> **Exercise data**
######
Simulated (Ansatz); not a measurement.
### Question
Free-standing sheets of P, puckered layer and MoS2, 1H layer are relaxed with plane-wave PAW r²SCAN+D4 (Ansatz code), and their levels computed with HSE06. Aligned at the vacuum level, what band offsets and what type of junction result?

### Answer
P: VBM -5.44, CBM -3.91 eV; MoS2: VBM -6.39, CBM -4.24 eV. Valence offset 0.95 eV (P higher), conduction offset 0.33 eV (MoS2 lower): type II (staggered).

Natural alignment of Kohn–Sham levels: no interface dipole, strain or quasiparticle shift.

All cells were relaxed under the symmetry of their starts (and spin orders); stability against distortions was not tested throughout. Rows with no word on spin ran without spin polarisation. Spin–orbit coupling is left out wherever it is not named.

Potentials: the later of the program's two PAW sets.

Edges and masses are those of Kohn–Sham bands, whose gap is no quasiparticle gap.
######

> **Work instruction**
Could you transcribe every record above exactly as it appears?

> **Written reply**
Simulated (Ansatz); not a measurement.
### Question
Free-standing sheets of P, puckered layer and MoS2, 1H layer are relaxed with plane-wave PAW r²SCAN+D4 (Ansatz code), and their levels computed with HSE06. Aligned at the vacuum level, what band offsets and what type of junction result?

### Answer
P: VBM -5.44, CBM -3.91 eV; MoS2: VBM -6.39, CBM -4.24 eV. Valence offset 0.95 eV (P higher), conduction offset 0.33 eV (MoS2 lower): type II (staggered).

Natural alignment of Kohn–Sham levels: no interface dipole, strain or quasiparticle shift.

All cells were relaxed under the symmetry of their starts (and spin orders); stability against distortions was not tested throughout. Rows with no word on spin ran without spin polarisation. Spin–orbit coupling is left out wherever it is not named.

Potentials: the later of the program's two PAW sets.

Edges and masses are those of Kohn–Sham bands, whose gap is no quasiparticle gap.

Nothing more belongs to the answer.